**SUPPLIED MATERIAL**
-------------------------

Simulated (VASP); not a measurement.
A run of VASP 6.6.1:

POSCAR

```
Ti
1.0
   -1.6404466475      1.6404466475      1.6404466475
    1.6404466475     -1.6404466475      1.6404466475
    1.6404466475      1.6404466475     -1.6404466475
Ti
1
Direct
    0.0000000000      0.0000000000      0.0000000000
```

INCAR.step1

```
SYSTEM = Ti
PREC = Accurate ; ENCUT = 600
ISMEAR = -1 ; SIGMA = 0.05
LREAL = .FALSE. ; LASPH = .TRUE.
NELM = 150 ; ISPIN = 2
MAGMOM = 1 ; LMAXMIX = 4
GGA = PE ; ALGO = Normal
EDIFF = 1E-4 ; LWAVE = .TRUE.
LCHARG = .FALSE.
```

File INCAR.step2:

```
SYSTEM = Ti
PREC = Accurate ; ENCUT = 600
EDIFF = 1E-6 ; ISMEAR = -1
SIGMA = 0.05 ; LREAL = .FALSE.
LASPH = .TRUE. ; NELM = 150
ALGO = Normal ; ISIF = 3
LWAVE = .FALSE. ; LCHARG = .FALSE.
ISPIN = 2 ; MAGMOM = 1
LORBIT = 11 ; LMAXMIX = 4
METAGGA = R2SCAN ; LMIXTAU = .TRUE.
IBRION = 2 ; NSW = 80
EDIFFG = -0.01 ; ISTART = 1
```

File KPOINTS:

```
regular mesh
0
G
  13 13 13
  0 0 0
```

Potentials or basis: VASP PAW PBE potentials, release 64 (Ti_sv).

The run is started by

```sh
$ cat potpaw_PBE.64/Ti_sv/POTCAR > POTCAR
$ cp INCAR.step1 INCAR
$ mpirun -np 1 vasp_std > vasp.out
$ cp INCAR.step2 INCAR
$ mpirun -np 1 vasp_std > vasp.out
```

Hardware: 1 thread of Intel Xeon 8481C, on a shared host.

-------------------------

**WORK ITEM**
Copy nothing beyond the line containing "Potentials or basis: VASP". Transcribe exactly from the first line of the entries down to that line, inclusive.

**EXERCISE SOLUTION**
Simulated (VASP); not a measurement.
A run of VASP 6.6.1:

POSCAR

```
Ti
1.0
   -1.6404466475      1.6404466475      1.6404466475
    1.6404466475     -1.6404466475      1.6404466475
    1.6404466475      1.6404466475     -1.6404466475
Ti
1
Direct
    0.0000000000      0.0000000000      0.0000000000
```

INCAR.step1

```
SYSTEM = Ti
PREC = Accurate ; ENCUT = 600
ISMEAR = -1 ; SIGMA = 0.05
LREAL = .FALSE. ; LASPH = .TRUE.
NELM = 150 ; ISPIN = 2
MAGMOM = 1 ; LMAXMIX = 4
GGA = PE ; ALGO = Normal
EDIFF = 1E-4 ; LWAVE = .TRUE.
LCHARG = .FALSE.
```

File INCAR.step2:

```
SYSTEM = Ti
PREC = Accurate ; ENCUT = 600
EDIFF = 1E-6 ; ISMEAR = -1
SIGMA = 0.05 ; LREAL = .FALSE.
LASPH = .TRUE. ; NELM = 150
ALGO = Normal ; ISIF = 3
LWAVE = .FALSE. ; LCHARG = .FALSE.
ISPIN = 2 ; MAGMOM = 1
LORBIT = 11 ; LMAXMIX = 4
METAGGA = R2SCAN ; LMIXTAU = .TRUE.
IBRION = 2 ; NSW = 80
EDIFFG = -0.01 ; ISTART = 1
```

File KPOINTS:

```
regular mesh
0
G
  13 13 13
  0 0 0
```

Potentials or basis: VASP PAW PBE potentials, release 64 (Ti_sv).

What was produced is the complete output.